## Extracted material
────────

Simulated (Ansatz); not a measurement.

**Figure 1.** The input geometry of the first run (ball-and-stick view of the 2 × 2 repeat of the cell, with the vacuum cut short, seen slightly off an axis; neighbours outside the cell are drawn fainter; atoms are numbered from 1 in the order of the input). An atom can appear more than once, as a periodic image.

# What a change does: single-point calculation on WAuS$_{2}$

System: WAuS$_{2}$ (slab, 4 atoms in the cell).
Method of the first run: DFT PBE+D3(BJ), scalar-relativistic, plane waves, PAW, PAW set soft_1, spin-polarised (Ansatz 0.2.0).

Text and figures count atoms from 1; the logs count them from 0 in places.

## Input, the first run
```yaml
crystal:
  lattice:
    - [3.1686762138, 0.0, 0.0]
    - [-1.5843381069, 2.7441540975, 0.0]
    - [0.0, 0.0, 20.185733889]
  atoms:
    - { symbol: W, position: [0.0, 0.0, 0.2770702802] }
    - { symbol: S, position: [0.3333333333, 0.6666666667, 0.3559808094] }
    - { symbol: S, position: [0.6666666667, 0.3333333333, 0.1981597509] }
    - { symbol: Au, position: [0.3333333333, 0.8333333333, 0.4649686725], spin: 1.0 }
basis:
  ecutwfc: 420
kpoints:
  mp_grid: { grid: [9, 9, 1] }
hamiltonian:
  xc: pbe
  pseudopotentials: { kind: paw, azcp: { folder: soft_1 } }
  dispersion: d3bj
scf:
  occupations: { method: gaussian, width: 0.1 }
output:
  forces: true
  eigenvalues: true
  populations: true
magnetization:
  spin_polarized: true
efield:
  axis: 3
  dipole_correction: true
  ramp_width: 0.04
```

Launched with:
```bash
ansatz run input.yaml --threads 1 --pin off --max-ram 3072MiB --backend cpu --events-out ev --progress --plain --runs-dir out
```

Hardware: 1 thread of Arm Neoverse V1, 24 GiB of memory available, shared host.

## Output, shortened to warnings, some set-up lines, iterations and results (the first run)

────────

## Activity
Within the material above, transcribe exactly the lines that run from the line holding "Text and figures" through the line holding "Hardware: 1 thread".

## Task answer
Text and figures count atoms from 1; the logs count them from 0 in places.

## Input, the first run
```yaml
crystal:
  lattice:
    - [3.1686762138, 0.0, 0.0]
    - [-1.5843381069, 2.7441540975, 0.0]
    - [0.0, 0.0, 20.185733889]
  atoms:
    - { symbol: W, position: [0.0, 0.0, 0.2770702802] }
    - { symbol: S, position: [0.3333333333, 0.6666666667, 0.3559808094] }
    - { symbol: S, position: [0.6666666667, 0.3333333333, 0.1981597509] }
    - { symbol: Au, position: [0.3333333333, 0.8333333333, 0.4649686725], spin: 1.0 }
basis:
  ecutwfc: 420
kpoints:
  mp_grid: { grid: [9, 9, 1] }
hamiltonian:
  xc: pbe
  pseudopotentials: { kind: paw, azcp: { folder: soft_1 } }
  dispersion: d3bj
scf:
  occupations: { method: gaussian, width: 0.1 }
output:
  forces: true
  eigenvalues: true
  populations: true
magnetization:
  spin_polarized: true
efield:
  axis: 3
  dipole_correction: true
  ramp_width: 0.04
```

Launched with:
```bash
ansatz run input.yaml --threads 1 --pin off --max-ram 3072MiB --backend cpu --events-out ev --progress --plain --runs-dir out
```

Hardware: 1 thread of Arm Neoverse V1, 24 GiB of memory available, shared host.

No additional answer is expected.